Given records:
◆ ◆ ◆ ◆ ◆
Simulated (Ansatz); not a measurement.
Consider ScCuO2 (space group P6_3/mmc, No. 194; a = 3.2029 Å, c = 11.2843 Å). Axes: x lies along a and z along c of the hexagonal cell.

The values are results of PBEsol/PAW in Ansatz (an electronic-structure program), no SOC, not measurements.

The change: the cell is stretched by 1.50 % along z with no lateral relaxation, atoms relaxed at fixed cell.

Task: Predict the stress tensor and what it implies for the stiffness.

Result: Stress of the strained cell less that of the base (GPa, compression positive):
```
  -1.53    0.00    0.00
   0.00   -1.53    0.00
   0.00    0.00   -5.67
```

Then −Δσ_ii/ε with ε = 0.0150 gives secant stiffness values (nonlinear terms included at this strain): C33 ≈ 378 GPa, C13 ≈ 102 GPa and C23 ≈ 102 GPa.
◆ ◆ ◆ ◆ ◆

Exercise:
Exactly as they are written, print the entries again.

Exercise response:
Simulated (Ansatz); not a measurement.
Consider ScCuO2 (space group P6_3/mmc, No. 194; a = 3.2029 Å, c = 11.2843 Å). Axes: x lies along a and z along c of the hexagonal cell.

The values are results of PBEsol/PAW in Ansatz (an electronic-structure program), no SOC, not measurements.

The change: the cell is stretched by 1.50 % along z with no lateral relaxation, atoms relaxed at fixed cell.

Task: Predict the stress tensor and what it implies for the stiffness.

Result: Stress of the strained cell less that of the base (GPa, compression positive):
```
  -1.53    0.00    0.00
   0.00   -1.53    0.00
   0.00    0.00   -5.67
```

Then −Δσ_ii/ε with ε = 0.0150 gives secant stiffness values (nonlinear terms included at this strain): C33 ≈ 378 GPa, C13 ≈ 102 GPa and C23 ≈ 102 GPa.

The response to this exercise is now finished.